:: DATA EXTRACTS ::
════
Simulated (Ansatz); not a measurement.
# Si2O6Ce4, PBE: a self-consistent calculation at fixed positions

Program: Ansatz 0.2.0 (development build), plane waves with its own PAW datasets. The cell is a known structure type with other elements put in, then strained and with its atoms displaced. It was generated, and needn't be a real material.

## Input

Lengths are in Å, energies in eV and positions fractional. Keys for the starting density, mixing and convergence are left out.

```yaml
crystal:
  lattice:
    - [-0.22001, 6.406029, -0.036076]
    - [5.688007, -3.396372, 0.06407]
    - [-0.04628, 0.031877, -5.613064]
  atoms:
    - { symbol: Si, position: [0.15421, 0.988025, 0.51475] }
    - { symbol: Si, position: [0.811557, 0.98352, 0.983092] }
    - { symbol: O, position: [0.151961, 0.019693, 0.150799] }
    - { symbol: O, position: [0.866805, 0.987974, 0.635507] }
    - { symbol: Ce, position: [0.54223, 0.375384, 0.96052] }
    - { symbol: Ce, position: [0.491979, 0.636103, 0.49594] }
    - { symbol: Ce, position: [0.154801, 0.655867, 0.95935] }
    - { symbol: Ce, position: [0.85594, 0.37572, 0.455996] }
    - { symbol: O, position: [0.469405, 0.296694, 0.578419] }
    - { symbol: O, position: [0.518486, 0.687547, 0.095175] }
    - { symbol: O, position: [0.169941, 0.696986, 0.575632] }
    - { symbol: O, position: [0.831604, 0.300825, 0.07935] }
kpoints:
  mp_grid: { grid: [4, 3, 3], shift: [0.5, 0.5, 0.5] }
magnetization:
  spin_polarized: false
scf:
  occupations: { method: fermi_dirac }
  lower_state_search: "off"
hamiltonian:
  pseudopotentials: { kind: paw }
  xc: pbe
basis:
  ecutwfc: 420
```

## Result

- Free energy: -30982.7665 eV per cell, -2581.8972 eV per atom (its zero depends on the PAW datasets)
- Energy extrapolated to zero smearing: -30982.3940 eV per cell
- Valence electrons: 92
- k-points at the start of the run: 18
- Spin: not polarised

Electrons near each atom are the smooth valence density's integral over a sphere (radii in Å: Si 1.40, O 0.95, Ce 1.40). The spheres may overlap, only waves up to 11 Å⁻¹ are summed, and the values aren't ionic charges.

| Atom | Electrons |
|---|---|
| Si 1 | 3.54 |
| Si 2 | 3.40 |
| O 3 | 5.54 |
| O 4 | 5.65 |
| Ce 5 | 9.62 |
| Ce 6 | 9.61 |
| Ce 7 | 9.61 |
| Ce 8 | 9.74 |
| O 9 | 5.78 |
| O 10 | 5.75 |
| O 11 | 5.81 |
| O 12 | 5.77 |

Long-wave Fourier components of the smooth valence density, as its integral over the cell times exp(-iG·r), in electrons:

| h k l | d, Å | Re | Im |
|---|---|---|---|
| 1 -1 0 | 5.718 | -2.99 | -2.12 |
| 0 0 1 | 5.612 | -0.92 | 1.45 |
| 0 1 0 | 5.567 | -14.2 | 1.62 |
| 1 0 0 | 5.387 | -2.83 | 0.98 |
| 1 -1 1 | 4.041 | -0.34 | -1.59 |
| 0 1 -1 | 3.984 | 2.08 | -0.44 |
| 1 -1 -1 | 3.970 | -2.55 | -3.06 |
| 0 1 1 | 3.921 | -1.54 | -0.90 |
════

:: ACTIVITY ::
Starting at the line that has "Long-wave Fourier components" in the records above, restate word for word every line until the one that has "-2.55 | -3.06 |", and include that one as well.

:: TASK OUTPUT ::
Long-wave Fourier components of the smooth valence density, as its integral over the cell times exp(-iG·r), in electrons:

| h k l | d, Å | Re | Im |
|---|---|---|---|
| 1 -1 0 | 5.718 | -2.99 | -2.12 |
| 0 0 1 | 5.612 | -0.92 | 1.45 |
| 0 1 0 | 5.567 | -14.2 | 1.62 |
| 1 0 0 | 5.387 | -2.83 | 0.98 |
| 1 -1 1 | 4.041 | -0.34 | -1.59 |
| 0 1 -1 | 3.984 | 2.08 | -0.44 |
| 1 -1 -1 | 3.970 | -2.55 | -3.06 |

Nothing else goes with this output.